Exercise:
So that nothing is lost, restate each entry exactly as supplied.

++++ Record set

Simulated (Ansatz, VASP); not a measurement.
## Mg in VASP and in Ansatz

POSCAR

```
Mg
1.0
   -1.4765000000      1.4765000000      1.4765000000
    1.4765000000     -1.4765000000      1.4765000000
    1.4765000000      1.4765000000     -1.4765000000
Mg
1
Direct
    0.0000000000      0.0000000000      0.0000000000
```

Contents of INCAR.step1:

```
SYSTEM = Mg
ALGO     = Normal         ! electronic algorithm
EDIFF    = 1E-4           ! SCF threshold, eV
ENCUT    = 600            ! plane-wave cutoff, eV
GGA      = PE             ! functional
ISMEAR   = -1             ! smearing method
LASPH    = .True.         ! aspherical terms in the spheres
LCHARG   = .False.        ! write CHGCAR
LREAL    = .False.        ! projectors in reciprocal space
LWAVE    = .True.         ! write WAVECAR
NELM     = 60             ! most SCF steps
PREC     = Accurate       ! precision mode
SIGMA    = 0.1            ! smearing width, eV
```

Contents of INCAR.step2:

++++++++

Result:
Simulated (Ansatz, VASP); not a measurement.
## Mg in VASP and in Ansatz

POSCAR

```
Mg
1.0
   -1.4765000000      1.4765000000      1.4765000000
    1.4765000000     -1.4765000000      1.4765000000
    1.4765000000      1.4765000000     -1.4765000000
Mg
1
Direct
    0.0000000000      0.0000000000      0.0000000000
```

Contents of INCAR.step1:

```
SYSTEM = Mg
ALGO     = Normal         ! electronic algorithm
EDIFF    = 1E-4           ! SCF threshold, eV
ENCUT    = 600            ! plane-wave cutoff, eV
GGA      = PE             ! functional
ISMEAR   = -1             ! smearing method
LASPH    = .True.         ! aspherical terms in the spheres
LCHARG   = .False.        ! write CHGCAR
LREAL    = .False.        ! projectors in reciprocal space
LWAVE    = .True.         ! write WAVECAR
NELM     = 60             ! most SCF steps
PREC     = Accurate       ! precision mode
SIGMA    = 0.1            ! smearing width, eV
```

Contents of INCAR.step2:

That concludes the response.